**Action item**
Return the data below exactly, stopping after the line with "Program for the".

Recorded information Block Start

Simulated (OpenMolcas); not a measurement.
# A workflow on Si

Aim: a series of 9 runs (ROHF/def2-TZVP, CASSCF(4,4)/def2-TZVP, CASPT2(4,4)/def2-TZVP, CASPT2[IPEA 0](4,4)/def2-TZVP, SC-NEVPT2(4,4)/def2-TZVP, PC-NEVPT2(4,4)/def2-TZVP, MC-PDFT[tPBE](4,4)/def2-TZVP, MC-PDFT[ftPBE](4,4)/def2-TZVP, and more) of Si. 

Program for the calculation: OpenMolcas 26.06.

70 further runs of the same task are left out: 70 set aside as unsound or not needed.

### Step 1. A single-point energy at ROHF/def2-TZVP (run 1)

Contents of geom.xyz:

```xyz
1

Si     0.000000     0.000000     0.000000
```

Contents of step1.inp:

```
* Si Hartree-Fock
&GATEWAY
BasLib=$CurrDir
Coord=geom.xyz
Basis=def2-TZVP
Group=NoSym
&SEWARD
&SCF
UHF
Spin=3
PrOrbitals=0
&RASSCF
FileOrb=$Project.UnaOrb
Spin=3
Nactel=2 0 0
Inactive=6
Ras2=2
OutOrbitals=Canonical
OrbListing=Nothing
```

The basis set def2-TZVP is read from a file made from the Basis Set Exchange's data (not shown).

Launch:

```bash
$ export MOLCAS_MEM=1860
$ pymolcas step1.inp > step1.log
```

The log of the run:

Recorded information Block End

**Worked solution**
Simulated (OpenMolcas); not a measurement.
# A workflow on Si

Aim: a series of 9 runs (ROHF/def2-TZVP, CASSCF(4,4)/def2-TZVP, CASPT2(4,4)/def2-TZVP, CASPT2[IPEA 0](4,4)/def2-TZVP, SC-NEVPT2(4,4)/def2-TZVP, PC-NEVPT2(4,4)/def2-TZVP, MC-PDFT[tPBE](4,4)/def2-TZVP, MC-PDFT[ftPBE](4,4)/def2-TZVP, and more) of Si. 

Program for the calculation: OpenMolcas 26.06.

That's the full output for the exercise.